─── Record extracts ───

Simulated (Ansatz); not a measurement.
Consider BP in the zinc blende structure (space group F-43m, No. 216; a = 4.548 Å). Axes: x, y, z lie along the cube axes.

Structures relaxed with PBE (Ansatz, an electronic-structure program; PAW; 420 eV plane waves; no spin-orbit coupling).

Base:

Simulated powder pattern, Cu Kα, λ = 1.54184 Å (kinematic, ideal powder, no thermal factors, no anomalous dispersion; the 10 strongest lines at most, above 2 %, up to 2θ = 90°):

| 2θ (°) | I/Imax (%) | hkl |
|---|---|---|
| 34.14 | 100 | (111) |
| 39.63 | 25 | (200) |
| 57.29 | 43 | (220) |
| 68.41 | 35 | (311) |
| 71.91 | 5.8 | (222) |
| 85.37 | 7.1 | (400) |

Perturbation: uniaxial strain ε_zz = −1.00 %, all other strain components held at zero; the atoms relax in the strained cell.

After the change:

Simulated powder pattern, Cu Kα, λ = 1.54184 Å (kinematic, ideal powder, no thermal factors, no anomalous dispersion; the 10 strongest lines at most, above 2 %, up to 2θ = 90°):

───

Would you please repeat all the entries exactly as written?

Simulated (Ansatz); not a measurement.
Consider BP in the zinc blende structure (space group F-43m, No. 216; a = 4.548 Å). Axes: x, y, z lie along the cube axes.

Structures relaxed with PBE (Ansatz, an electronic-structure program; PAW; 420 eV plane waves; no spin-orbit coupling).

Base:

Simulated powder pattern, Cu Kα, λ = 1.54184 Å (kinematic, ideal powder, no thermal factors, no anomalous dispersion; the 10 strongest lines at most, above 2 %, up to 2θ = 90°):

| 2θ (°) | I/Imax (%) | hkl |
|---|---|---|
| 34.14 | 100 | (111) |
| 39.63 | 25 | (200) |
| 57.29 | 43 | (220) |
| 68.41 | 35 | (311) |
| 71.91 | 5.8 | (222) |
| 85.37 | 7.1 | (400) |

Perturbation: uniaxial strain ε_zz = −1.00 %, all other strain components held at zero; the atoms relax in the strained cell.

After the change:

Simulated powder pattern, Cu Kα, λ = 1.54184 Å (kinematic, ideal powder, no thermal factors, no anomalous dispersion; the 10 strongest lines at most, above 2 %, up to 2θ = 90°):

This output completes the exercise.